» Activity
Beginning with the first line of the material, set down each line exactly as written, up to and including the line with "Task: Give the".

» Record extracts
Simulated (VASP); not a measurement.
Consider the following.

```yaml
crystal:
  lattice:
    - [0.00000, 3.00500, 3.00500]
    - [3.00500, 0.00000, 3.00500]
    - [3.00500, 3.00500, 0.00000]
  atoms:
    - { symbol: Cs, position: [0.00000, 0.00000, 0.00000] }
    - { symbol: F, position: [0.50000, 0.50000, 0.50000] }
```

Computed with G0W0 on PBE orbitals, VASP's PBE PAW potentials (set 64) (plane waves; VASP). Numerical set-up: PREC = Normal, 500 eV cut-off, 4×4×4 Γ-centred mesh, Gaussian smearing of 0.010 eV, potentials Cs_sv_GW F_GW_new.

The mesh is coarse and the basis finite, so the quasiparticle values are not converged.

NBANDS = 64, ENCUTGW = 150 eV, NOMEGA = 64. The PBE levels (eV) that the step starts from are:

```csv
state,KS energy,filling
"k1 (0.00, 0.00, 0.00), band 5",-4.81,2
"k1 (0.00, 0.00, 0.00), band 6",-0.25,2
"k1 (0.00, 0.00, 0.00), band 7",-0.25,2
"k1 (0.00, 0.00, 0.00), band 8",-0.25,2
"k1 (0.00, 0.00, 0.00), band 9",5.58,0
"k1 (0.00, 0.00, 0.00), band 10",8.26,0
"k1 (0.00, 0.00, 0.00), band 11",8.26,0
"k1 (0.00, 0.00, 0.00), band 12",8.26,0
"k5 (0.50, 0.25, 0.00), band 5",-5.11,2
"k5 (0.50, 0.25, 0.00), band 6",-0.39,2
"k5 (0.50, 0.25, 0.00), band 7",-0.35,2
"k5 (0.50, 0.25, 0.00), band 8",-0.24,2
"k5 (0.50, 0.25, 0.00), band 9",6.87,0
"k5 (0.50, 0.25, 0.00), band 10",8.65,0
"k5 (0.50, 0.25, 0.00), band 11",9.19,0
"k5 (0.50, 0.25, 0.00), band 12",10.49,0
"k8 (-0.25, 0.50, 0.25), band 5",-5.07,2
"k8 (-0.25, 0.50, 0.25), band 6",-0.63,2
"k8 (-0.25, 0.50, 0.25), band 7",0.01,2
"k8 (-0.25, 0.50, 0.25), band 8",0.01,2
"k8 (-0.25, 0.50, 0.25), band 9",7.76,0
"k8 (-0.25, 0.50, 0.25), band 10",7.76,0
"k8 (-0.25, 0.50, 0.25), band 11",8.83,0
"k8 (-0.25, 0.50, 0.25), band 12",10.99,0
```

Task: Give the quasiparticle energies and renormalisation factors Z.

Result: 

» Task solution
Simulated (VASP); not a measurement.
Consider the following.

```yaml
crystal:
  lattice:
    - [0.00000, 3.00500, 3.00500]
    - [3.00500, 0.00000, 3.00500]
    - [3.00500, 3.00500, 0.00000]
  atoms:
    - { symbol: Cs, position: [0.00000, 0.00000, 0.00000] }
    - { symbol: F, position: [0.50000, 0.50000, 0.50000] }
```

Computed with G0W0 on PBE orbitals, VASP's PBE PAW potentials (set 64) (plane waves; VASP). Numerical set-up: PREC = Normal, 500 eV cut-off, 4×4×4 Γ-centred mesh, Gaussian smearing of 0.010 eV, potentials Cs_sv_GW F_GW_new.

The mesh is coarse and the basis finite, so the quasiparticle values are not converged.

NBANDS = 64, ENCUTGW = 150 eV, NOMEGA = 64. The PBE levels (eV) that the step starts from are:

```csv
state,KS energy,filling
"k1 (0.00, 0.00, 0.00), band 5",-4.81,2
"k1 (0.00, 0.00, 0.00), band 6",-0.25,2
"k1 (0.00, 0.00, 0.00), band 7",-0.25,2
"k1 (0.00, 0.00, 0.00), band 8",-0.25,2
"k1 (0.00, 0.00, 0.00), band 9",5.58,0
"k1 (0.00, 0.00, 0.00), band 10",8.26,0
"k1 (0.00, 0.00, 0.00), band 11",8.26,0
"k1 (0.00, 0.00, 0.00), band 12",8.26,0
"k5 (0.50, 0.25, 0.00), band 5",-5.11,2
"k5 (0.50, 0.25, 0.00), band 6",-0.39,2
"k5 (0.50, 0.25, 0.00), band 7",-0.35,2
"k5 (0.50, 0.25, 0.00), band 8",-0.24,2
"k5 (0.50, 0.25, 0.00), band 9",6.87,0
"k5 (0.50, 0.25, 0.00), band 10",8.65,0
"k5 (0.50, 0.25, 0.00), band 11",9.19,0
"k5 (0.50, 0.25, 0.00), band 12",10.49,0
"k8 (-0.25, 0.50, 0.25), band 5",-5.07,2
"k8 (-0.25, 0.50, 0.25), band 6",-0.63,2
"k8 (-0.25, 0.50, 0.25), band 7",0.01,2
"k8 (-0.25, 0.50, 0.25), band 8",0.01,2
"k8 (-0.25, 0.50, 0.25), band 9",7.76,0
"k8 (-0.25, 0.50, 0.25), band 10",7.76,0
"k8 (-0.25, 0.50, 0.25), band 11",8.83,0
"k8 (-0.25, 0.50, 0.25), band 12",10.99,0
```

Task: Give the quasiparticle energies and renormalisation factors Z.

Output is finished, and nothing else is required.